Write out again, exactly, the lines below starting at the one with "symmetry | x | y | z |" and ending at the one with "0.0000 | 0.5000 |".

**Record extracts:**
------------

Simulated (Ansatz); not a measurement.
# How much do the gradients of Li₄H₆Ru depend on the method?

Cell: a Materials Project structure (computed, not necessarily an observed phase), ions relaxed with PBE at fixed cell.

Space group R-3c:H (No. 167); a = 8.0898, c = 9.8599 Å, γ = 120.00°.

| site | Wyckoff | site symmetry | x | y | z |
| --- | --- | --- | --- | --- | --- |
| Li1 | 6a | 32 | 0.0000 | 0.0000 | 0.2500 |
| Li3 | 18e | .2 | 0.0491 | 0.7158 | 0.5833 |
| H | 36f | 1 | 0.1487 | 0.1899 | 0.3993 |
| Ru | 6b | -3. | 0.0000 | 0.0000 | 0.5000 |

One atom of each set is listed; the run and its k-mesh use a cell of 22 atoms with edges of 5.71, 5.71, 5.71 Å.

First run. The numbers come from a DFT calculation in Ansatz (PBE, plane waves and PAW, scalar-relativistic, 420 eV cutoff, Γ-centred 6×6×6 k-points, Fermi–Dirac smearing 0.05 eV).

------------

**Your solution:**
| site | Wyckoff | site symmetry | x | y | z |
| --- | --- | --- | --- | --- | --- |
| Li1 | 6a | 32 | 0.0000 | 0.0000 | 0.2500 |
| Li3 | 18e | .2 | 0.0491 | 0.7158 | 0.5833 |
| H | 36f | 1 | 0.1487 | 0.1899 | 0.3993 |
| Ru | 6b | -3. | 0.0000 | 0.0000 | 0.5000 |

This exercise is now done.